* _Information given_
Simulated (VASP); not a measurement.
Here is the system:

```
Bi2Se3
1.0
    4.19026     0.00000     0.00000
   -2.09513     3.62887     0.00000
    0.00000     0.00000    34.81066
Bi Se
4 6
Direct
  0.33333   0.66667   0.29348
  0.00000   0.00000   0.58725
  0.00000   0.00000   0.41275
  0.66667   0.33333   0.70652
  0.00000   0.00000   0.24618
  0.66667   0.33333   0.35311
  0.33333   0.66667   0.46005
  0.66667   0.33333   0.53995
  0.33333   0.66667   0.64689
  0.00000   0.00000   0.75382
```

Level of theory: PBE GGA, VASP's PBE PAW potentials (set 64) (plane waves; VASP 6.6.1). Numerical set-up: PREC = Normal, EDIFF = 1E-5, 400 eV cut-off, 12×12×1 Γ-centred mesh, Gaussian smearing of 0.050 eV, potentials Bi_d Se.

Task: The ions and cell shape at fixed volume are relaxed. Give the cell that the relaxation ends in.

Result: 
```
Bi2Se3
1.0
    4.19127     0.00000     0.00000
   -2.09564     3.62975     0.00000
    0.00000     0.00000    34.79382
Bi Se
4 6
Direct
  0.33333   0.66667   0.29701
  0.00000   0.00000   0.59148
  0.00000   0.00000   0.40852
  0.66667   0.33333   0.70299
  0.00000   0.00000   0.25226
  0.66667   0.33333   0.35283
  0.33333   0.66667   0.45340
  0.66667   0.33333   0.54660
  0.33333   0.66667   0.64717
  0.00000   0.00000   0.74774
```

* _Work instruction_
Transcribe every line above, character for character.

* _Answer space_
Simulated (VASP); not a measurement.
Here is the system:

```
Bi2Se3
1.0
    4.19026     0.00000     0.00000
   -2.09513     3.62887     0.00000
    0.00000     0.00000    34.81066
Bi Se
4 6
Direct
  0.33333   0.66667   0.29348
  0.00000   0.00000   0.58725
  0.00000   0.00000   0.41275
  0.66667   0.33333   0.70652
  0.00000   0.00000   0.24618
  0.66667   0.33333   0.35311
  0.33333   0.66667   0.46005
  0.66667   0.33333   0.53995
  0.33333   0.66667   0.64689
  0.00000   0.00000   0.75382
```

Level of theory: PBE GGA, VASP's PBE PAW potentials (set 64) (plane waves; VASP 6.6.1). Numerical set-up: PREC = Normal, EDIFF = 1E-5, 400 eV cut-off, 12×12×1 Γ-centred mesh, Gaussian smearing of 0.050 eV, potentials Bi_d Se.

Task: The ions and cell shape at fixed volume are relaxed. Give the cell that the relaxation ends in.

Result: 
```
Bi2Se3
1.0
    4.19127     0.00000     0.00000
   -2.09564     3.62975     0.00000
    0.00000     0.00000    34.79382
Bi Se
4 6
Direct
  0.33333   0.66667   0.29701
  0.00000   0.00000   0.59148
  0.00000   0.00000   0.40852
  0.66667   0.33333   0.70299
  0.00000   0.00000   0.25226
  0.66667   0.33333   0.35283
  0.33333   0.66667   0.45340
  0.66667   0.33333   0.54660
  0.33333   0.66667   0.64717
  0.00000   0.00000   0.74774
```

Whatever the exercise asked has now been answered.